- _RAW DATA_:
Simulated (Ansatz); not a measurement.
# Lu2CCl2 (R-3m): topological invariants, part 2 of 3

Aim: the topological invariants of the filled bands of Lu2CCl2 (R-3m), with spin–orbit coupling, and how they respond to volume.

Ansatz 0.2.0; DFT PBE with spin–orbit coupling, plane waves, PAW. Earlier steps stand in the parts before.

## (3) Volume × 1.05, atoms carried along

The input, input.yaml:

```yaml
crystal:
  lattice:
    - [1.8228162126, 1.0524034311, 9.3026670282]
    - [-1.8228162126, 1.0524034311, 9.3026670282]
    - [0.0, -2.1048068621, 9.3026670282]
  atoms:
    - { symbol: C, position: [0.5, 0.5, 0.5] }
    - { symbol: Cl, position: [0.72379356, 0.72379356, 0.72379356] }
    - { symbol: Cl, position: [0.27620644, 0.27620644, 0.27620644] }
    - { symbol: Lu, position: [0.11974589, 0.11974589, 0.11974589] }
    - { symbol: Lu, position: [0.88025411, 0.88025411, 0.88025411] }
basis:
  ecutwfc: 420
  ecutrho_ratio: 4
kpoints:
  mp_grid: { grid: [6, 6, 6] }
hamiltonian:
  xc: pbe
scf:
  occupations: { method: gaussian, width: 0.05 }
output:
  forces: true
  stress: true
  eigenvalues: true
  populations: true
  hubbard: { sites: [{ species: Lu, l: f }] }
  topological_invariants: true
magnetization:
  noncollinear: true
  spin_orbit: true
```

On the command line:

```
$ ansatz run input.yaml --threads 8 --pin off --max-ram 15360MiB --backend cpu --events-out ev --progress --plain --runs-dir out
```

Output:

- _WORK INSTRUCTION_: The required output is the set of lines from the first line of the data through the line that contains "Aim: the topological", transcribed exactly.

- _WORKED SOLUTION_:
Simulated (Ansatz); not a measurement.
# Lu2CCl2 (R-3m): topological invariants, part 2 of 3

Aim: the topological invariants of the filled bands of Lu2CCl2 (R-3m), with spin–orbit coupling, and how they respond to volume.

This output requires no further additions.